Activity
Please give the listing again, word for word, with nothing left out.

Record extracts
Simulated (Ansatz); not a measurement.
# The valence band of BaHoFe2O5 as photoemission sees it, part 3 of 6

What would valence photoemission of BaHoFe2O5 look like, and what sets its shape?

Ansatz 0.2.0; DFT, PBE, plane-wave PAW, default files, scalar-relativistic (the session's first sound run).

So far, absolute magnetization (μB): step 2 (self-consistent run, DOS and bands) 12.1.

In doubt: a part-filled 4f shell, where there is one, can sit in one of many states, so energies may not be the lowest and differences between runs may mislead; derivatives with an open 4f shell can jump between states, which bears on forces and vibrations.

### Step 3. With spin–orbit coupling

Answer box
Simulated (Ansatz); not a measurement.
# The valence band of BaHoFe2O5 as photoemission sees it, part 3 of 6

What would valence photoemission of BaHoFe2O5 look like, and what sets its shape?

Ansatz 0.2.0; DFT, PBE, plane-wave PAW, default files, scalar-relativistic (the session's first sound run).

So far, absolute magnetization (μB): step 2 (self-consistent run, DOS and bands) 12.1.

In doubt: a part-filled 4f shell, where there is one, can sit in one of many states, so energies may not be the lowest and differences between runs may mislead; derivatives with an open 4f shell can jump between states, which bears on forces and vibrations.

### Step 3. With spin–orbit coupling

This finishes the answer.